--- START ---

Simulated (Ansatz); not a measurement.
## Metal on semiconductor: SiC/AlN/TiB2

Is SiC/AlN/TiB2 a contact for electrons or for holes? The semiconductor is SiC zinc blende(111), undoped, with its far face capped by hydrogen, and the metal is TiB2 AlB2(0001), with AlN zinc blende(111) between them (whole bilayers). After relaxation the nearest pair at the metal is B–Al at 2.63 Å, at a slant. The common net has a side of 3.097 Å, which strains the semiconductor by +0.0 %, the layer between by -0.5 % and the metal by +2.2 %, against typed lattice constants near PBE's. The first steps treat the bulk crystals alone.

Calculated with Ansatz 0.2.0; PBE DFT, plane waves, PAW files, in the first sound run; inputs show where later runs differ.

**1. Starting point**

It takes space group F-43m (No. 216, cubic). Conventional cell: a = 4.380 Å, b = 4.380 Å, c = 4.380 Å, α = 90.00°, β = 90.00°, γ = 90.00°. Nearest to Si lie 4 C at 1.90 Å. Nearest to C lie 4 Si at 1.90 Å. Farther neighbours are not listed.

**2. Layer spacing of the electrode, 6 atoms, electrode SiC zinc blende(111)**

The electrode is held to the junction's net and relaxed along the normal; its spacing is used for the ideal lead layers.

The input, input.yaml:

--- END ---

Activity: Please print, exactly and with nothing else, the lines from the first line of the entries through the line containing "The electrode is".

Exercise solution:
Simulated (Ansatz); not a measurement.
## Metal on semiconductor: SiC/AlN/TiB2

Is SiC/AlN/TiB2 a contact for electrons or for holes? The semiconductor is SiC zinc blende(111), undoped, with its far face capped by hydrogen, and the metal is TiB2 AlB2(0001), with AlN zinc blende(111) between them (whole bilayers). After relaxation the nearest pair at the metal is B–Al at 2.63 Å, at a slant. The common net has a side of 3.097 Å, which strains the semiconductor by +0.0 %, the layer between by -0.5 % and the metal by +2.2 %, against typed lattice constants near PBE's. The first steps treat the bulk crystals alone.

Calculated with Ansatz 0.2.0; PBE DFT, plane waves, PAW files, in the first sound run; inputs show where later runs differ.

**1. Starting point**

It takes space group F-43m (No. 216, cubic). Conventional cell: a = 4.380 Å, b = 4.380 Å, c = 4.380 Å, α = 90.00°, β = 90.00°, γ = 90.00°. Nearest to Si lie 4 C at 1.90 Å. Nearest to C lie 4 Si at 1.90 Å. Farther neighbours are not listed.

**2. Layer spacing of the electrode, 6 atoms, electrode SiC zinc blende(111)**

The electrode is held to the junction's net and relaxed along the normal; its spacing is used for the ideal lead layers.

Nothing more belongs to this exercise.